| Records shown |
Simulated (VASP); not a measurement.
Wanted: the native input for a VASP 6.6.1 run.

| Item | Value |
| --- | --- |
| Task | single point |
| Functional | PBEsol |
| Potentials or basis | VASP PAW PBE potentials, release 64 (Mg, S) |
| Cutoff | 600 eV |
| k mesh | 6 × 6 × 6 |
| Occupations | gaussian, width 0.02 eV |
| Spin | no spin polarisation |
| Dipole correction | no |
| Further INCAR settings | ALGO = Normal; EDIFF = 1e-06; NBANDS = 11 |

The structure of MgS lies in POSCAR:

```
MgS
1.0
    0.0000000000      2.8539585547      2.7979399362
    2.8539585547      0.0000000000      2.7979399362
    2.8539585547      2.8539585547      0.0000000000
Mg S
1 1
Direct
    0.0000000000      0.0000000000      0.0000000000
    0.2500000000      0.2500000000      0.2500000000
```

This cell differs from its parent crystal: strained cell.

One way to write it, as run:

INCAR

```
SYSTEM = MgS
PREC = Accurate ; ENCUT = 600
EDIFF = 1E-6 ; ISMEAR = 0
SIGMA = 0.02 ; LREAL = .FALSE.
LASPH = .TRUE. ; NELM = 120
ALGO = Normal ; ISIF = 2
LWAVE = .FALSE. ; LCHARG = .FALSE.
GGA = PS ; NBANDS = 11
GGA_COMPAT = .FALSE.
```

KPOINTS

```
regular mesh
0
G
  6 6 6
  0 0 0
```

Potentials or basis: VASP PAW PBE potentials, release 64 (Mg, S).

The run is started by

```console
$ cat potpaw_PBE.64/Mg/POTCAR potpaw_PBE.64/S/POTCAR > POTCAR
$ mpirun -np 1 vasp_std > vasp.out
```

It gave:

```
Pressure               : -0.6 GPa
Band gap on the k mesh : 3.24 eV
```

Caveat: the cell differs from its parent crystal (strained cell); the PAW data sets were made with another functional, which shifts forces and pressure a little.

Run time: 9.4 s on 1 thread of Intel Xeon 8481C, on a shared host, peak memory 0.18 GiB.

| Required action |
The lines from the beginning of the records through the line containing "correction | no |" should be reproduced exactly. Include nothing else.

| Task result |
Simulated (VASP); not a measurement.
Wanted: the native input for a VASP 6.6.1 run.

| Item | Value |
| --- | --- |
| Task | single point |
| Functional | PBEsol |
| Potentials or basis | VASP PAW PBE potentials, release 64 (Mg, S) |
| Cutoff | 600 eV |
| k mesh | 6 × 6 × 6 |
| Occupations | gaussian, width 0.02 eV |
| Spin | no spin polarisation |
| Dipole correction | no |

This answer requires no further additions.